SUPPLIED MATERIAL —
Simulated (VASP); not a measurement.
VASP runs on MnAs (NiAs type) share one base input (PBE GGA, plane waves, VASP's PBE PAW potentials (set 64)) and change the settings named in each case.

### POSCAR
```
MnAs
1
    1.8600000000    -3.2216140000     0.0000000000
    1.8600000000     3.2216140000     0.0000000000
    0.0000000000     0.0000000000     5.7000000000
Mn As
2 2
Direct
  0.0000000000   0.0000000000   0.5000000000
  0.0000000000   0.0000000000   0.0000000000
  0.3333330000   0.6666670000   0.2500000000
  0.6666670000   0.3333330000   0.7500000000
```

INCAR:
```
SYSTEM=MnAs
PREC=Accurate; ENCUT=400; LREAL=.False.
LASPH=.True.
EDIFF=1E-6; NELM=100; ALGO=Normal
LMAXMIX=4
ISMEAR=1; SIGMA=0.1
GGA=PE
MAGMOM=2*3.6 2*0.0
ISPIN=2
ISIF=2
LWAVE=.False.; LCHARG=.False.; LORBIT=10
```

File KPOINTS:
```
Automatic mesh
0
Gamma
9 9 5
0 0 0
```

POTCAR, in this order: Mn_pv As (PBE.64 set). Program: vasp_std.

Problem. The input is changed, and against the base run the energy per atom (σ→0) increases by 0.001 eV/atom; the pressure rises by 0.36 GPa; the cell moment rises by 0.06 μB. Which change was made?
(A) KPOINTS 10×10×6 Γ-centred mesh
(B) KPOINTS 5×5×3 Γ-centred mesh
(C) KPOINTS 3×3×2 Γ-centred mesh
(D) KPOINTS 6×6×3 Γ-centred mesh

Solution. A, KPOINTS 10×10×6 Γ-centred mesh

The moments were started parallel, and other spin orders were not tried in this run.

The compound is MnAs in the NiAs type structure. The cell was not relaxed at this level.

ASSIGNED TASK —
Go back to the listing above. Copy word for word the lines from the one with "(B) KPOINTS 5×5×3 Γ-centred mesh" through the one with "The moments were", and nothing more.

WRITTEN ANSWER —
(B) KPOINTS 5×5×3 Γ-centred mesh
(C) KPOINTS 3×3×2 Γ-centred mesh
(D) KPOINTS 6×6×3 Γ-centred mesh

Solution. A, KPOINTS 10×10×6 Γ-centred mesh

The moments were started parallel, and other spin orders were not tried in this run.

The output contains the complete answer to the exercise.